#### Work task
Set out exactly, line by line, the stretch of data below that begins at the line containing "Potentials or basis: VASP" and ends at the line containing "Q: Estimate the wall time of this run.", with both ends kept.

Start of Supplied records

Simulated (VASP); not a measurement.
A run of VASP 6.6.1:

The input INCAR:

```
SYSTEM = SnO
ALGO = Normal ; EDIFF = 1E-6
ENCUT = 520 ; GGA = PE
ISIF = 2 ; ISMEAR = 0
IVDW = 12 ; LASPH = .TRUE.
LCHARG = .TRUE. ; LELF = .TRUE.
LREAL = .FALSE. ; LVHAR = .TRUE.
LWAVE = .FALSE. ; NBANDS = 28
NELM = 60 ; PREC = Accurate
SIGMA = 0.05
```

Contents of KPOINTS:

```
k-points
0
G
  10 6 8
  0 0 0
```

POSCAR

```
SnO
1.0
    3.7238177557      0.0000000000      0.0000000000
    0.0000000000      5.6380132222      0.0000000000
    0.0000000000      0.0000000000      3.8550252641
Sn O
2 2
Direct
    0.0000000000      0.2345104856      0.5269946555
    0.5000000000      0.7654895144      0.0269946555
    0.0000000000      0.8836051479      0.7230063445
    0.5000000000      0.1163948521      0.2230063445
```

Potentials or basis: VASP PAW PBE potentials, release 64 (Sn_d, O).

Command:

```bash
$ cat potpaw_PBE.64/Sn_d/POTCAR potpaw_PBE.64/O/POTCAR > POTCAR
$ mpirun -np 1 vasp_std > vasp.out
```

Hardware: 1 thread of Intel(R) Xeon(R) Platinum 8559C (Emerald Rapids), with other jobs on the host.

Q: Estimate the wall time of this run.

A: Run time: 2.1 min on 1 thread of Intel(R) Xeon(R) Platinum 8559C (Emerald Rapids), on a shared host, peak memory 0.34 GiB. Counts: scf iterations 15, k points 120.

End of Supplied records

#### Written response
Potentials or basis: VASP PAW PBE potentials, release 64 (Sn_d, O).

Command:

```bash
$ cat potpaw_PBE.64/Sn_d/POTCAR potpaw_PBE.64/O/POTCAR > POTCAR
$ mpirun -np 1 vasp_std > vasp.out
```

Hardware: 1 thread of Intel(R) Xeon(R) Platinum 8559C (Emerald Rapids), with other jobs on the host.

Q: Estimate the wall time of this run.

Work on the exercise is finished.